•••••
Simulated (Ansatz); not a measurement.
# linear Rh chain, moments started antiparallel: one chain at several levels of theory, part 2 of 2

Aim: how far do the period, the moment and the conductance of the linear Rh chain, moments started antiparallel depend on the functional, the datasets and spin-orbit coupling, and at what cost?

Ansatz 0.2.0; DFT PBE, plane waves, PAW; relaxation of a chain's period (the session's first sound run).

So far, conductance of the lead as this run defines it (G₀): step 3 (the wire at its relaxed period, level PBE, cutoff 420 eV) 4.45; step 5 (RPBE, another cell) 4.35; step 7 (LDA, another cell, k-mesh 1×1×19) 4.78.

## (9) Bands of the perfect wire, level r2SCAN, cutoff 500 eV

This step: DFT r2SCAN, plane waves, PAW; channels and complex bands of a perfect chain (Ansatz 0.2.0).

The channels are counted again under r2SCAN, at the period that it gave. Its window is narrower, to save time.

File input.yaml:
•••••

* Work request *
All that is wanted is an exact copy of the lines above from the one with "## (9) Bands" through the one with "The channels are", with both ends included.

* Task result *
## (9) Bands of the perfect wire, level r2SCAN, cutoff 500 eV

This step: DFT r2SCAN, plane waves, PAW; channels and complex bands of a perfect chain (Ansatz 0.2.0).

The channels are counted again under r2SCAN, at the period that it gave. Its window is narrower, to save time.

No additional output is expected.